+++ Recorded data +++

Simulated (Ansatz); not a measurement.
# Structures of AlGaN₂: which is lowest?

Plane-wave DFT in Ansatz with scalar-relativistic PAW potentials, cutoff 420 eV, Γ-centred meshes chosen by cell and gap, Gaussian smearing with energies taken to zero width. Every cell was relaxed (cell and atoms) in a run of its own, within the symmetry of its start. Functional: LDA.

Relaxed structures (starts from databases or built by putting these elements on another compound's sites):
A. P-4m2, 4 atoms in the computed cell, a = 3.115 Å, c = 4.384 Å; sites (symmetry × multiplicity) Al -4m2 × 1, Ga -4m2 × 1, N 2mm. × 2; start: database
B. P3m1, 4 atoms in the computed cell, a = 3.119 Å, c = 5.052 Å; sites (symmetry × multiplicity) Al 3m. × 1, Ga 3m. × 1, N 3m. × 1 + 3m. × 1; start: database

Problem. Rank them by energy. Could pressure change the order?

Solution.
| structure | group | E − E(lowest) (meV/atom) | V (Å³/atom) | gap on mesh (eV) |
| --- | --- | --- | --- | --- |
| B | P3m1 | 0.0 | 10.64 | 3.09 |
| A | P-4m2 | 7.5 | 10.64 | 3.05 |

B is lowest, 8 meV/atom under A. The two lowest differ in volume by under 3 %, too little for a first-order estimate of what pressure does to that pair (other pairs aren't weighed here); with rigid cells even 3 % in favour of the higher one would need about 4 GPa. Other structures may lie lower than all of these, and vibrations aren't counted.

+++

▶ Work order
Nothing in the data may change. Give it again in full.

▶ Exercise output
Simulated (Ansatz); not a measurement.
# Structures of AlGaN₂: which is lowest?

Plane-wave DFT in Ansatz with scalar-relativistic PAW potentials, cutoff 420 eV, Γ-centred meshes chosen by cell and gap, Gaussian smearing with energies taken to zero width. Every cell was relaxed (cell and atoms) in a run of its own, within the symmetry of its start. Functional: LDA.

Relaxed structures (starts from databases or built by putting these elements on another compound's sites):
A. P-4m2, 4 atoms in the computed cell, a = 3.115 Å, c = 4.384 Å; sites (symmetry × multiplicity) Al -4m2 × 1, Ga -4m2 × 1, N 2mm. × 2; start: database
B. P3m1, 4 atoms in the computed cell, a = 3.119 Å, c = 5.052 Å; sites (symmetry × multiplicity) Al 3m. × 1, Ga 3m. × 1, N 3m. × 1 + 3m. × 1; start: database

Problem. Rank them by energy. Could pressure change the order?

Solution.
| structure | group | E − E(lowest) (meV/atom) | V (Å³/atom) | gap on mesh (eV) |
| --- | --- | --- | --- | --- |
| B | P3m1 | 0.0 | 10.64 | 3.09 |
| A | P-4m2 | 7.5 | 10.64 | 3.05 |

B is lowest, 8 meV/atom under A. The two lowest differ in volume by under 3 %, too little for a first-order estimate of what pressure does to that pair (other pairs aren't weighed here); with rigid cells even 3 % in favour of the higher one would need about 4 GPa. Other structures may lie lower than all of these, and vibrations aren't counted.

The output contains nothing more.